Excerpted records
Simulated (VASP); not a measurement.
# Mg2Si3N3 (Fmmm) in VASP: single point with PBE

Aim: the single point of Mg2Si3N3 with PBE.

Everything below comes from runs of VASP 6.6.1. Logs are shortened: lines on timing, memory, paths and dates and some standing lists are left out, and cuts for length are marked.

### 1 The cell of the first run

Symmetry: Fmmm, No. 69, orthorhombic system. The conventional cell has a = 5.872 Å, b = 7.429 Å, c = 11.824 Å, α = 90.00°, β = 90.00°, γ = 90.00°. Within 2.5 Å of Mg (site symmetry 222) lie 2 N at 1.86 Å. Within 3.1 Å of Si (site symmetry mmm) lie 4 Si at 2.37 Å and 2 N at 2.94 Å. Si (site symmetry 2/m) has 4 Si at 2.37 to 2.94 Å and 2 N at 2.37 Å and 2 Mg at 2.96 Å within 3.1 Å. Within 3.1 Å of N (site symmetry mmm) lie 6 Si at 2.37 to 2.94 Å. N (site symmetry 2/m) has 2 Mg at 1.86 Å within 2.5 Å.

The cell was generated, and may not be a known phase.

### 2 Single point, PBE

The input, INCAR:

Work order
The answer must restate each entry word for word.

Response
Simulated (VASP); not a measurement.
# Mg2Si3N3 (Fmmm) in VASP: single point with PBE

Aim: the single point of Mg2Si3N3 with PBE.

Everything below comes from runs of VASP 6.6.1. Logs are shortened: lines on timing, memory, paths and dates and some standing lists are left out, and cuts for length are marked.

### 1 The cell of the first run

Symmetry: Fmmm, No. 69, orthorhombic system. The conventional cell has a = 5.872 Å, b = 7.429 Å, c = 11.824 Å, α = 90.00°, β = 90.00°, γ = 90.00°. Within 2.5 Å of Mg (site symmetry 222) lie 2 N at 1.86 Å. Within 3.1 Å of Si (site symmetry mmm) lie 4 Si at 2.37 Å and 2 N at 2.94 Å. Si (site symmetry 2/m) has 4 Si at 2.37 to 2.94 Å and 2 N at 2.37 Å and 2 Mg at 2.96 Å within 3.1 Å. Within 3.1 Å of N (site symmetry mmm) lie 6 Si at 2.37 to 2.94 Å. N (site symmetry 2/m) has 2 Mg at 1.86 Å within 2.5 Å.

The cell was generated, and may not be a known phase.

### 2 Single point, PBE

The input, INCAR:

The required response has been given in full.